■ Data provided:
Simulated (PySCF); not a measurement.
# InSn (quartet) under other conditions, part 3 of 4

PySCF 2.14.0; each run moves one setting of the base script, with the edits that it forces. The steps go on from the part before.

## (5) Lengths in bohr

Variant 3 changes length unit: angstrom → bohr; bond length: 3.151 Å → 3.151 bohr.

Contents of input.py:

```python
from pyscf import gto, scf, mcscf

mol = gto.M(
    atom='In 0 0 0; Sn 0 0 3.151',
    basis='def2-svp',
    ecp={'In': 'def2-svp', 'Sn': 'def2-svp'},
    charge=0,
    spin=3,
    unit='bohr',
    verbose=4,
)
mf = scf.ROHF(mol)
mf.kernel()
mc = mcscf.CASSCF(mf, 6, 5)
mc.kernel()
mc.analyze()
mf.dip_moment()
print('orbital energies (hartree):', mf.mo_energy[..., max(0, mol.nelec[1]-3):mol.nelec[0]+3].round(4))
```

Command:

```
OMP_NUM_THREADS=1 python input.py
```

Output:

■ Requirement:
Transcribe, with no changes, the listing above from its first line through the line with "## (5) Lengths in bohr", including that line, and stop once it is done.

■ Task solution:
Simulated (PySCF); not a measurement.
# InSn (quartet) under other conditions, part 3 of 4

PySCF 2.14.0; each run moves one setting of the base script, with the edits that it forces. The steps go on from the part before.

## (5) Lengths in bohr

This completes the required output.